**ACTION ITEM:**
Beginning with the line that contains "5.44 | 5.89 |" in the material below, print each line exactly until the line that contains "4.89 | 4.95 |" has been printed, then stop.

= = =

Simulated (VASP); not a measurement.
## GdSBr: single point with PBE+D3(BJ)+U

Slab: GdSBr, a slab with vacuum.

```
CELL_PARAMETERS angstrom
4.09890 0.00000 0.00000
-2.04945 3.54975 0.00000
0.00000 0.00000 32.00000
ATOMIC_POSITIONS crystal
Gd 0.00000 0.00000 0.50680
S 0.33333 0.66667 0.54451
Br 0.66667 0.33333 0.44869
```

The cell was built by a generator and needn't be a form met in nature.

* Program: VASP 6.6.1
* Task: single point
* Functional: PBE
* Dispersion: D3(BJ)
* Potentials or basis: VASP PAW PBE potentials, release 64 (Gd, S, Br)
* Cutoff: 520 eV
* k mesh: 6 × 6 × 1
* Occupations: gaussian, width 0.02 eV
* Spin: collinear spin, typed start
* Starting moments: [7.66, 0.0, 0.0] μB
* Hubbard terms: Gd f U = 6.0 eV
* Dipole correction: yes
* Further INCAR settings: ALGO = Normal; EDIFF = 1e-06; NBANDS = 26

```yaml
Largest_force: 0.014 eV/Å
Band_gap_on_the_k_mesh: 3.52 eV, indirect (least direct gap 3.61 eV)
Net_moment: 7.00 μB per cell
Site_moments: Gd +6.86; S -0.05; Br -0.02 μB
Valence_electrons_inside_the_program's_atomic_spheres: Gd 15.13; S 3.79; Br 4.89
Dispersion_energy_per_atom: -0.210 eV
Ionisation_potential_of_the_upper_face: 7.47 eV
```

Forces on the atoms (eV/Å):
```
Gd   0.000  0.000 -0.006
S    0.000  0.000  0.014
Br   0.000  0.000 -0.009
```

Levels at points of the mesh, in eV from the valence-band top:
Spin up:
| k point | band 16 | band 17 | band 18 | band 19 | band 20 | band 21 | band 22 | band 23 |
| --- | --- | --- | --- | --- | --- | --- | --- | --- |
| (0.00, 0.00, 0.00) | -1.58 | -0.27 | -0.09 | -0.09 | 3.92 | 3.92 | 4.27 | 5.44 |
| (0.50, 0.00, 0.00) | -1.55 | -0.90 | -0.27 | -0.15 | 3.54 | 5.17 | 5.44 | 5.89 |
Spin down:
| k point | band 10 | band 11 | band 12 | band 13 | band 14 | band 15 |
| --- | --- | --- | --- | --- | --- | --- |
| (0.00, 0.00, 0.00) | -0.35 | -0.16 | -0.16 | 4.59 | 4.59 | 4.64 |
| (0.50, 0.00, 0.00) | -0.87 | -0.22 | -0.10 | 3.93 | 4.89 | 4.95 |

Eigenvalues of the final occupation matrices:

= = =

**PROBLEM SOLUTION:**
| (0.50, 0.00, 0.00) | -1.55 | -0.90 | -0.27 | -0.15 | 3.54 | 5.17 | 5.44 | 5.89 |
Spin down:
| k point | band 10 | band 11 | band 12 | band 13 | band 14 | band 15 |
| --- | --- | --- | --- | --- | --- | --- |
| (0.00, 0.00, 0.00) | -0.35 | -0.16 | -0.16 | 4.59 | 4.59 | 4.64 |
| (0.50, 0.00, 0.00) | -0.87 | -0.22 | -0.10 | 3.93 | 4.89 | 4.95 |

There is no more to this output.